Work instruction:
Word for word, copy every line of the data.

*** Begin section ***

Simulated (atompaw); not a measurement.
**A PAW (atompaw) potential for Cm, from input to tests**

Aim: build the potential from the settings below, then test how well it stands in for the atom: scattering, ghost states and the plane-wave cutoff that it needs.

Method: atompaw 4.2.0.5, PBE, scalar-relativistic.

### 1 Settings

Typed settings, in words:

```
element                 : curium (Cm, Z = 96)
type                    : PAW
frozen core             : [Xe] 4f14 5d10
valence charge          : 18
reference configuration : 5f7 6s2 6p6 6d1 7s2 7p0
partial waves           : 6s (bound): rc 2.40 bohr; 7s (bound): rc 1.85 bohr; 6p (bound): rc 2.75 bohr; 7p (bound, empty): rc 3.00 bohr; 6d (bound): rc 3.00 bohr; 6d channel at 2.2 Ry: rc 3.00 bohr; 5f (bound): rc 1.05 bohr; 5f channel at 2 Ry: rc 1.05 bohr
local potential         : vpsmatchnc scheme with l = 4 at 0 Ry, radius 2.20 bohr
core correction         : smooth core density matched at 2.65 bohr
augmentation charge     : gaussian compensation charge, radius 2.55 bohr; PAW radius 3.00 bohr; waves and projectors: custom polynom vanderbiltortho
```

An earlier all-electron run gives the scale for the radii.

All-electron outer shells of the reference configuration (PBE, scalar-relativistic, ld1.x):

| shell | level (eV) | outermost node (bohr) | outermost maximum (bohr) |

*** End section ***

Answer area:
Simulated (atompaw); not a measurement.
**A PAW (atompaw) potential for Cm, from input to tests**

Aim: build the potential from the settings below, then test how well it stands in for the atom: scattering, ghost states and the plane-wave cutoff that it needs.

Method: atompaw 4.2.0.5, PBE, scalar-relativistic.

### 1 Settings

Typed settings, in words:

```
element                 : curium (Cm, Z = 96)
type                    : PAW
frozen core             : [Xe] 4f14 5d10
valence charge          : 18
reference configuration : 5f7 6s2 6p6 6d1 7s2 7p0
partial waves           : 6s (bound): rc 2.40 bohr; 7s (bound): rc 1.85 bohr; 6p (bound): rc 2.75 bohr; 7p (bound, empty): rc 3.00 bohr; 6d (bound): rc 3.00 bohr; 6d channel at 2.2 Ry: rc 3.00 bohr; 5f (bound): rc 1.05 bohr; 5f channel at 2 Ry: rc 1.05 bohr
local potential         : vpsmatchnc scheme with l = 4 at 0 Ry, radius 2.20 bohr
core correction         : smooth core density matched at 2.65 bohr
augmentation charge     : gaussian compensation charge, radius 2.55 bohr; PAW radius 3.00 bohr; waves and projectors: custom polynom vanderbiltortho
```

An earlier all-electron run gives the scale for the radii.

All-electron outer shells of the reference configuration (PBE, scalar-relativistic, ld1.x):

| shell | level (eV) | outermost node (bohr) | outermost maximum (bohr) |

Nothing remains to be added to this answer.